INFORMATION —
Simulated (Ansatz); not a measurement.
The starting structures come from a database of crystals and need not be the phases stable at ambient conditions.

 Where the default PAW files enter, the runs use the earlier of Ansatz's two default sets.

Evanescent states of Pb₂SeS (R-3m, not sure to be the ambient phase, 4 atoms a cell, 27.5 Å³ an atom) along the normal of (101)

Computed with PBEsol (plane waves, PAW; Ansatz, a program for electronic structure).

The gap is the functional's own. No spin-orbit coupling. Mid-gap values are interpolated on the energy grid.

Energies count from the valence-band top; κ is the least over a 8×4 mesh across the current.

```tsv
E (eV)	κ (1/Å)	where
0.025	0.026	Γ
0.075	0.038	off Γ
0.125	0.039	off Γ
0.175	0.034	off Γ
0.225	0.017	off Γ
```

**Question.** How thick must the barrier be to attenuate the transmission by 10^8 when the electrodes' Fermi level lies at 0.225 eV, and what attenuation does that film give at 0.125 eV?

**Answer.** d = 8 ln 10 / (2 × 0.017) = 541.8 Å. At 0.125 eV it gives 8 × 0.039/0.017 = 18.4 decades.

TASK ITEM — The answer should be an exact copy of the lines from the first line of the data through the line with "Computed with PBEsol" and should contain nothing else.

EXERCISE ANSWER —
Simulated (Ansatz); not a measurement.
The starting structures come from a database of crystals and need not be the phases stable at ambient conditions.

 Where the default PAW files enter, the runs use the earlier of Ansatz's two default sets.

Evanescent states of Pb₂SeS (R-3m, not sure to be the ambient phase, 4 atoms a cell, 27.5 Å³ an atom) along the normal of (101)

Computed with PBEsol (plane waves, PAW; Ansatz, a program for electronic structure).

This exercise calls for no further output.